**Work order**. Nothing but the lines from the start of the records below through the line that has "Program: Ansatz 0.2.0" should appear, each exactly as given.

*****
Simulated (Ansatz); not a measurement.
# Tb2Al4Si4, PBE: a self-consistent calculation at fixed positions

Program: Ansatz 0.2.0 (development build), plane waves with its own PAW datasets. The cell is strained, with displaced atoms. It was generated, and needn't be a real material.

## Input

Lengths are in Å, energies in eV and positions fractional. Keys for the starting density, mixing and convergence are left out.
*****

**Task solution**.
Simulated (Ansatz); not a measurement.
# Tb2Al4Si4, PBE: a self-consistent calculation at fixed positions

Program: Ansatz 0.2.0 (development build), plane waves with its own PAW datasets. The cell is strained, with displaced atoms. It was generated, and needn't be a real material.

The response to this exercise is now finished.